+++ Exercise data +++

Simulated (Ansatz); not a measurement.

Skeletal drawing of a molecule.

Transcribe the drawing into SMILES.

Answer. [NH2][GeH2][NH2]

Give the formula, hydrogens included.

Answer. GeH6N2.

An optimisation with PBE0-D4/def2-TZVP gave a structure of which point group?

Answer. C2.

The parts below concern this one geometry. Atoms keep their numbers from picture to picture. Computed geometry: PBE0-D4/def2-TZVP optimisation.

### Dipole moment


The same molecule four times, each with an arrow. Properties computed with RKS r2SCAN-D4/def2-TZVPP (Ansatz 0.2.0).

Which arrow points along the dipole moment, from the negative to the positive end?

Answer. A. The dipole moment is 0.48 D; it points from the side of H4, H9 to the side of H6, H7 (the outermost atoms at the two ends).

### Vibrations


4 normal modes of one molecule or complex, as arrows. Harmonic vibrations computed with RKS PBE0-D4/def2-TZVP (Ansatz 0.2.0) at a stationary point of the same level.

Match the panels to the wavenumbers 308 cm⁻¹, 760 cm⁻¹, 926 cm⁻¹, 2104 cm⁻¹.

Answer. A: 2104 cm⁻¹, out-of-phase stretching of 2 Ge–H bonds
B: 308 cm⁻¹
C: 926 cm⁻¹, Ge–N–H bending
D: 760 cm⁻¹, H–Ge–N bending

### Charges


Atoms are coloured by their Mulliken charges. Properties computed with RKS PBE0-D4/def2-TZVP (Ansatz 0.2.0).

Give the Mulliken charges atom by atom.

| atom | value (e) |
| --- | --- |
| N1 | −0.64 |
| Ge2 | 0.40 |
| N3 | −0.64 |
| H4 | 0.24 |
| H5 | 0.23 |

+++

• **Requirement**
Retype the material above in full, keeping every word as it stands.

• **Result**
Simulated (Ansatz); not a measurement.

Skeletal drawing of a molecule.

Transcribe the drawing into SMILES.

Answer. [NH2][GeH2][NH2]

Give the formula, hydrogens included.

Answer. GeH6N2.

An optimisation with PBE0-D4/def2-TZVP gave a structure of which point group?

Answer. C2.

The parts below concern this one geometry. Atoms keep their numbers from picture to picture. Computed geometry: PBE0-D4/def2-TZVP optimisation.

### Dipole moment


The same molecule four times, each with an arrow. Properties computed with RKS r2SCAN-D4/def2-TZVPP (Ansatz 0.2.0).

Which arrow points along the dipole moment, from the negative to the positive end?

Answer. A. The dipole moment is 0.48 D; it points from the side of H4, H9 to the side of H6, H7 (the outermost atoms at the two ends).

### Vibrations


4 normal modes of one molecule or complex, as arrows. Harmonic vibrations computed with RKS PBE0-D4/def2-TZVP (Ansatz 0.2.0) at a stationary point of the same level.

Match the panels to the wavenumbers 308 cm⁻¹, 760 cm⁻¹, 926 cm⁻¹, 2104 cm⁻¹.

Answer. A: 2104 cm⁻¹, out-of-phase stretching of 2 Ge–H bonds
B: 308 cm⁻¹
C: 926 cm⁻¹, Ge–N–H bending
D: 760 cm⁻¹, H–Ge–N bending

### Charges


Atoms are coloured by their Mulliken charges. Properties computed with RKS PBE0-D4/def2-TZVP (Ansatz 0.2.0).

Give the Mulliken charges atom by atom.

| atom | value (e) |
| --- | --- |
| N1 | −0.64 |
| Ge2 | 0.40 |
| N3 | −0.64 |
| H4 | 0.24 |
| H5 | 0.23 |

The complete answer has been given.